Work instruction - Reproduce exactly, and only, the lines running from the start of the entries below to the line containing "All numbers are".

....

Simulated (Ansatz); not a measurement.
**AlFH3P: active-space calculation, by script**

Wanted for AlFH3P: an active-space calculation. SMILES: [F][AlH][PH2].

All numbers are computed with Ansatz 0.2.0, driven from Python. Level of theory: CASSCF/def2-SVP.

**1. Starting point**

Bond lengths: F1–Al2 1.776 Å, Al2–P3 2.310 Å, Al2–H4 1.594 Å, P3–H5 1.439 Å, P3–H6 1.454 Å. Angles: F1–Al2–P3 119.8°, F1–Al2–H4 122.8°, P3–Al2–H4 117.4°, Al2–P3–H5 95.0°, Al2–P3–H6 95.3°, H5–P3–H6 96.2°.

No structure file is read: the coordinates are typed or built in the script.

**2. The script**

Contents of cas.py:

....

Your solution -
Simulated (Ansatz); not a measurement.
**AlFH3P: active-space calculation, by script**

Wanted for AlFH3P: an active-space calculation. SMILES: [F][AlH][PH2].

All numbers are computed with Ansatz 0.2.0, driven from Python. Level of theory: CASSCF/def2-SVP.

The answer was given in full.